■ GIVEN RECORDS
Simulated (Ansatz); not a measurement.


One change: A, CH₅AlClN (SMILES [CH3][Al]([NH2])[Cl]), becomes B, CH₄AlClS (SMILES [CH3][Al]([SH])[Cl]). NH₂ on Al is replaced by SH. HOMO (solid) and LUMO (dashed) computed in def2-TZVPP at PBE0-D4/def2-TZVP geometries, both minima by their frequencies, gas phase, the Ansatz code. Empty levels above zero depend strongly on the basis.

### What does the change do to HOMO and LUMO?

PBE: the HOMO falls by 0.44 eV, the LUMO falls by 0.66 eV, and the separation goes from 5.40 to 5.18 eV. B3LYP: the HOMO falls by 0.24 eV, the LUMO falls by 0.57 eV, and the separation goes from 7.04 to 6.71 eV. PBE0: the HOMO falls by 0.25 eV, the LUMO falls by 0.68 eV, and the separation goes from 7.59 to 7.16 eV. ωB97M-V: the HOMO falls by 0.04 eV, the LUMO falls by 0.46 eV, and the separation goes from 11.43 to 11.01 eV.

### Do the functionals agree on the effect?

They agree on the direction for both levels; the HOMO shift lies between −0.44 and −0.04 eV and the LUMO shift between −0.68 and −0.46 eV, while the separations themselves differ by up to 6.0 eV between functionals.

■ WORK INSTRUCTION
Write the material out again in its entirety, exactly as shown.

■ EXERCISE RESPONSE
Simulated (Ansatz); not a measurement.


One change: A, CH₅AlClN (SMILES [CH3][Al]([NH2])[Cl]), becomes B, CH₄AlClS (SMILES [CH3][Al]([SH])[Cl]). NH₂ on Al is replaced by SH. HOMO (solid) and LUMO (dashed) computed in def2-TZVPP at PBE0-D4/def2-TZVP geometries, both minima by their frequencies, gas phase, the Ansatz code. Empty levels above zero depend strongly on the basis.

### What does the change do to HOMO and LUMO?

PBE: the HOMO falls by 0.44 eV, the LUMO falls by 0.66 eV, and the separation goes from 5.40 to 5.18 eV. B3LYP: the HOMO falls by 0.24 eV, the LUMO falls by 0.57 eV, and the separation goes from 7.04 to 6.71 eV. PBE0: the HOMO falls by 0.25 eV, the LUMO falls by 0.68 eV, and the separation goes from 7.59 to 7.16 eV. ωB97M-V: the HOMO falls by 0.04 eV, the LUMO falls by 0.46 eV, and the separation goes from 11.43 to 11.01 eV.

### Do the functionals agree on the effect?

They agree on the direction for both levels; the HOMO shift lies between −0.44 and −0.04 eV and the LUMO shift between −0.68 and −0.46 eV, while the separations themselves differ by up to 6.0 eV between functionals.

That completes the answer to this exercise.